== WORK ORDER ==
Once you find the line with "- Energy extrapolated" in the entries below, return exactly every line from it through the line with "5.41 | 1.08 |".

#### RECORD EXTRACTS ####

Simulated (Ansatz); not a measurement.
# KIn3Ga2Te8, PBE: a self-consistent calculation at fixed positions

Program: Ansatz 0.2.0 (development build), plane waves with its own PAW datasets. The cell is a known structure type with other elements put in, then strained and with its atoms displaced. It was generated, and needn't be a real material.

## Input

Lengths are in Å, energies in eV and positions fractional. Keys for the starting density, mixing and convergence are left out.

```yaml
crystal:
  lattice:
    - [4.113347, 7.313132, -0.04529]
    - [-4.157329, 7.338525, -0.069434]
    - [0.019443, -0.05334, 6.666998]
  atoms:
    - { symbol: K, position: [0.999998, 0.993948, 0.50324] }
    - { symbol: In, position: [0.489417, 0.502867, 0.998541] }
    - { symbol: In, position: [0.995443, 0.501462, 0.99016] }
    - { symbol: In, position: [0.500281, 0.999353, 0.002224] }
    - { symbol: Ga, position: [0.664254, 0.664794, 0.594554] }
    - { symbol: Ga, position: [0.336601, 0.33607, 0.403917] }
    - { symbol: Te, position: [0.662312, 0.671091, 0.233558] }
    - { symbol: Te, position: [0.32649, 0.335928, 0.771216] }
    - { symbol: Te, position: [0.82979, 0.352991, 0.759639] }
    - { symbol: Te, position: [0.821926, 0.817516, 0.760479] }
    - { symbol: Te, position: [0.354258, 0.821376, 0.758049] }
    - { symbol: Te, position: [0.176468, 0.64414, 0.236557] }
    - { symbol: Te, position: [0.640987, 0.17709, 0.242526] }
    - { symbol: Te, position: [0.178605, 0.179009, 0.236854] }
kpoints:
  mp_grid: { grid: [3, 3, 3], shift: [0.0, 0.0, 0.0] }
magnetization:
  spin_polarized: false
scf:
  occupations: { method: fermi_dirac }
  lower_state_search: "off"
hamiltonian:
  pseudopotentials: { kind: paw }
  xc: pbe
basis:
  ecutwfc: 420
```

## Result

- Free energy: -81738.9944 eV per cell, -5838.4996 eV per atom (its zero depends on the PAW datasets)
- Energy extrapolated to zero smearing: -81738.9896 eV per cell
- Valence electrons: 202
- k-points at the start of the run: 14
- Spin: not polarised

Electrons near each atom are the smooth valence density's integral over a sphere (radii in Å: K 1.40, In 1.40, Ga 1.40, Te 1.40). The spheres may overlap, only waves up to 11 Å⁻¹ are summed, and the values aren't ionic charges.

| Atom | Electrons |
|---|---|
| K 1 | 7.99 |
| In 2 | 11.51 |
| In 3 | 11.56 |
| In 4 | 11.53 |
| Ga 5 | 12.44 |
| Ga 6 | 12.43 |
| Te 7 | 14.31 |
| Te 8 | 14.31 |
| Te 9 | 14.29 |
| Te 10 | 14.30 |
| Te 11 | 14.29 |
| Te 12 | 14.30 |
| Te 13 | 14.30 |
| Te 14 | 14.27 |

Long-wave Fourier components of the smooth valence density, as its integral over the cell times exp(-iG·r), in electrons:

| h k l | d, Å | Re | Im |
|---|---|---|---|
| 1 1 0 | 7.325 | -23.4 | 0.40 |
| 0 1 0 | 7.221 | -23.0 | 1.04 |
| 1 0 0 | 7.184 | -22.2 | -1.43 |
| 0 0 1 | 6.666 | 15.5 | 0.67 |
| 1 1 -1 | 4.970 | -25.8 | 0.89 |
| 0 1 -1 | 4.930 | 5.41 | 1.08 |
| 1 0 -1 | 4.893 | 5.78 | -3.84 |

####

== YOUR SOLUTION ==
- Energy extrapolated to zero smearing: -81738.9896 eV per cell
- Valence electrons: 202
- k-points at the start of the run: 14
- Spin: not polarised

Electrons near each atom are the smooth valence density's integral over a sphere (radii in Å: K 1.40, In 1.40, Ga 1.40, Te 1.40). The spheres may overlap, only waves up to 11 Å⁻¹ are summed, and the values aren't ionic charges.

| Atom | Electrons |
|---|---|
| K 1 | 7.99 |
| In 2 | 11.51 |
| In 3 | 11.56 |
| In 4 | 11.53 |
| Ga 5 | 12.44 |
| Ga 6 | 12.43 |
| Te 7 | 14.31 |
| Te 8 | 14.31 |
| Te 9 | 14.29 |
| Te 10 | 14.30 |
| Te 11 | 14.29 |
| Te 12 | 14.30 |
| Te 13 | 14.30 |
| Te 14 | 14.27 |

Long-wave Fourier components of the smooth valence density, as its integral over the cell times exp(-iG·r), in electrons:

| h k l | d, Å | Re | Im |
|---|---|---|---|
| 1 1 0 | 7.325 | -23.4 | 0.40 |
| 0 1 0 | 7.221 | -23.0 | 1.04 |
| 1 0 0 | 7.184 | -22.2 | -1.43 |
| 0 0 1 | 6.666 | 15.5 | 0.67 |
| 1 1 -1 | 4.970 | -25.8 | 0.89 |
| 0 1 -1 | 4.930 | 5.41 | 1.08 |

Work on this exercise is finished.